______
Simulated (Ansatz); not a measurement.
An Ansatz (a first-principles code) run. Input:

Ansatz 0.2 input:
______

- **Brief**: Transcribe all entries word for word.

- **Your response**:
Simulated (Ansatz); not a measurement.
An Ansatz (a first-principles code) run. Input:

Ansatz 0.2 input:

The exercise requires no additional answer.